Give the data again exactly, from its opening line through the line in which "A layer charged" appears.

* Given information *
○ ○ ○ ○ ○

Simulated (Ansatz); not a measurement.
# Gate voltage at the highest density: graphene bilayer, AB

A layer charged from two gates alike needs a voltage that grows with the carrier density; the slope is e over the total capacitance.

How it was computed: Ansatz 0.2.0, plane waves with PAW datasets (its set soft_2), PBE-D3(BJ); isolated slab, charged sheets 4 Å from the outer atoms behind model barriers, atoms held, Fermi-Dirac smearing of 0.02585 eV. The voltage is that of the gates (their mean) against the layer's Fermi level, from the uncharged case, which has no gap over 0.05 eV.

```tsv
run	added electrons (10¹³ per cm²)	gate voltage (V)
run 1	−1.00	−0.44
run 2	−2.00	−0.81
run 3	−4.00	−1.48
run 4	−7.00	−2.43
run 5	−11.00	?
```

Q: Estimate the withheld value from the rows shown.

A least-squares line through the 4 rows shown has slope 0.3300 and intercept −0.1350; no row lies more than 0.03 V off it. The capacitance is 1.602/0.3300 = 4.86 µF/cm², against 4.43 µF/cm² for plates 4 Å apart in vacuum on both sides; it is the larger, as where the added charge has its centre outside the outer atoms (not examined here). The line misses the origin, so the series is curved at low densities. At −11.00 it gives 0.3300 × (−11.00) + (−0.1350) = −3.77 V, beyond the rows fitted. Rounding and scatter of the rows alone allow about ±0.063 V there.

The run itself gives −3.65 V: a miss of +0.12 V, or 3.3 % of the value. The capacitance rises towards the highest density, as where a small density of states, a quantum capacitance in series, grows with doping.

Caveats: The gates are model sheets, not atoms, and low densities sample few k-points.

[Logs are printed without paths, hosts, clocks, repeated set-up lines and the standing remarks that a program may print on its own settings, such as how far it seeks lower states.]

○ ○ ○ ○ ○

* Exercise result *
Simulated (Ansatz); not a measurement.
# Gate voltage at the highest density: graphene bilayer, AB

A layer charged from two gates alike needs a voltage that grows with the carrier density; the slope is e over the total capacitance.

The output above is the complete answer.